Records provided START
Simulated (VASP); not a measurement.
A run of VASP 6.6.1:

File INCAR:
Records provided END

Would you set the entries down again, exactly as they were written?

_Reply_
Simulated (VASP); not a measurement.
A run of VASP 6.6.1:

File INCAR:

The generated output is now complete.